=== DATA EXTRACTS ===
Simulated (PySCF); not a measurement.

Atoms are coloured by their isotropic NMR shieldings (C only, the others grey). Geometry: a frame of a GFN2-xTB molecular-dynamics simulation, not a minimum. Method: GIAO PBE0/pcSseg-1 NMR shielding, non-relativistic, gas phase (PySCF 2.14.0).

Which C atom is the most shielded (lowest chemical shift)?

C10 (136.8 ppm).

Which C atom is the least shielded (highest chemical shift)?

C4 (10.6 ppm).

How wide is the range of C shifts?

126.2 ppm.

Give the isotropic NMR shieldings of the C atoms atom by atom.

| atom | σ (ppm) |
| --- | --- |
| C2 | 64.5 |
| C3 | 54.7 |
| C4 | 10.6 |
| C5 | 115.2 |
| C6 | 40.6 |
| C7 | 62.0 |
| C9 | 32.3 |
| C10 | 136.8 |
===

• [ACTION ITEM]:
Include the first line, the line containing "Atoms are coloured", and every line between them, copied exactly from the material above; output no other line.

• [WORKED SOLUTION]:
Simulated (PySCF); not a measurement.

Atoms are coloured by their isotropic NMR shieldings (C only, the others grey). Geometry: a frame of a GFN2-xTB molecular-dynamics simulation, not a minimum. Method: GIAO PBE0/pcSseg-1 NMR shielding, non-relativistic, gas phase (PySCF 2.14.0).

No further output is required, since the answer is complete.